_ _ _

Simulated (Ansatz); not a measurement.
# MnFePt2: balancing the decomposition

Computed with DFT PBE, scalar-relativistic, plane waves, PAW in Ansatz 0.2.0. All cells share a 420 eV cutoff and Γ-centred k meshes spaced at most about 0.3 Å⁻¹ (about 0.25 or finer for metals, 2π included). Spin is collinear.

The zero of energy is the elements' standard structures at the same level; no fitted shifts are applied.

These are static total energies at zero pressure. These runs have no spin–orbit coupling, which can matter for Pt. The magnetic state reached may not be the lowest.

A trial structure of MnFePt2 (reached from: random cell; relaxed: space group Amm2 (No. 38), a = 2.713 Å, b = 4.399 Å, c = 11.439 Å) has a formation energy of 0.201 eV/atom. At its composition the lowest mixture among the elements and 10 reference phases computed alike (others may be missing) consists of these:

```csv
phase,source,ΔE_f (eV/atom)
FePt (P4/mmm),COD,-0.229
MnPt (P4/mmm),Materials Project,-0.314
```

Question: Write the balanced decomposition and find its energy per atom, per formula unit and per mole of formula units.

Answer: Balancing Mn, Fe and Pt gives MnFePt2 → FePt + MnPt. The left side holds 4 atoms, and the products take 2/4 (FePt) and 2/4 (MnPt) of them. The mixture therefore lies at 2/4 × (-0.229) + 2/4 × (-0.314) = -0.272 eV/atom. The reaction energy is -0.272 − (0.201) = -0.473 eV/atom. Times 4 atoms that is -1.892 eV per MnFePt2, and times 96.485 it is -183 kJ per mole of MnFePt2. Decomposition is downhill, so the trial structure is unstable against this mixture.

_ _ _

- _WORK TASK_:
Of the entries above, repeat exactly the lines between the line with "These are static" and the line with "Question: Write the", inclusive, and no others.

- _TASK ANSWER_:
These are static total energies at zero pressure. These runs have no spin–orbit coupling, which can matter for Pt. The magnetic state reached may not be the lowest.

A trial structure of MnFePt2 (reached from: random cell; relaxed: space group Amm2 (No. 38), a = 2.713 Å, b = 4.399 Å, c = 11.439 Å) has a formation energy of 0.201 eV/atom. At its composition the lowest mixture among the elements and 10 reference phases computed alike (others may be missing) consists of these:

```csv
phase,source,ΔE_f (eV/atom)
FePt (P4/mmm),COD,-0.229
MnPt (P4/mmm),Materials Project,-0.314
```

Question: Write the balanced decomposition and find its energy per atom, per formula unit and per mole of formula units.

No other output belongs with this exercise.